───── Provided information

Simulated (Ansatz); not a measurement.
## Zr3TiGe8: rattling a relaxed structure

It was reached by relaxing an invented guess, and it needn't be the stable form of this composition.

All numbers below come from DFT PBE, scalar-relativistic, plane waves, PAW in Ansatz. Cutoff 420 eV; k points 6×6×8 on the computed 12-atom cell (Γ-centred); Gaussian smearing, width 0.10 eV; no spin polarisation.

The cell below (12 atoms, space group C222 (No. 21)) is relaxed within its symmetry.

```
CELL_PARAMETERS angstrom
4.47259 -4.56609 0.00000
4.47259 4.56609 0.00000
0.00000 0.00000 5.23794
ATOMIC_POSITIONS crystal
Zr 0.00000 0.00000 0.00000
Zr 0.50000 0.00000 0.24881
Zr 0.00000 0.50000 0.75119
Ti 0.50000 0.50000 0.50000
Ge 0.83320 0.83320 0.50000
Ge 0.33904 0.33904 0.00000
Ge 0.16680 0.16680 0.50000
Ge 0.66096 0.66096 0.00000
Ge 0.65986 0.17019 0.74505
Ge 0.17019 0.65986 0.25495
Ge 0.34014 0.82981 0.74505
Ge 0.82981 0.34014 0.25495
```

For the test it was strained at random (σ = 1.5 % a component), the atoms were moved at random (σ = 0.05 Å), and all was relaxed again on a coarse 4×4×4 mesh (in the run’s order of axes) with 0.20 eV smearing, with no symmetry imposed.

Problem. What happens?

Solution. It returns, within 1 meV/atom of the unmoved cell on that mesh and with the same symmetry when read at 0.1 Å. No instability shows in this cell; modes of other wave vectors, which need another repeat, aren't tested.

──────────

Activity: If a line falls between the first line of the data above and the line holding "Problem. What happens?", inclusive, retype it exactly; retype no other line.

Answer area:
Simulated (Ansatz); not a measurement.
## Zr3TiGe8: rattling a relaxed structure

It was reached by relaxing an invented guess, and it needn't be the stable form of this composition.

All numbers below come from DFT PBE, scalar-relativistic, plane waves, PAW in Ansatz. Cutoff 420 eV; k points 6×6×8 on the computed 12-atom cell (Γ-centred); Gaussian smearing, width 0.10 eV; no spin polarisation.

The cell below (12 atoms, space group C222 (No. 21)) is relaxed within its symmetry.

```
CELL_PARAMETERS angstrom
4.47259 -4.56609 0.00000
4.47259 4.56609 0.00000
0.00000 0.00000 5.23794
ATOMIC_POSITIONS crystal
Zr 0.00000 0.00000 0.00000
Zr 0.50000 0.00000 0.24881
Zr 0.00000 0.50000 0.75119
Ti 0.50000 0.50000 0.50000
Ge 0.83320 0.83320 0.50000
Ge 0.33904 0.33904 0.00000
Ge 0.16680 0.16680 0.50000
Ge 0.66096 0.66096 0.00000
Ge 0.65986 0.17019 0.74505
Ge 0.17019 0.65986 0.25495
Ge 0.34014 0.82981 0.74505
Ge 0.82981 0.34014 0.25495
```

For the test it was strained at random (σ = 1.5 % a component), the atoms were moved at random (σ = 0.05 Å), and all was relaxed again on a coarse 4×4×4 mesh (in the run’s order of axes) with 0.20 eV smearing, with no symmetry imposed.

Problem. What happens?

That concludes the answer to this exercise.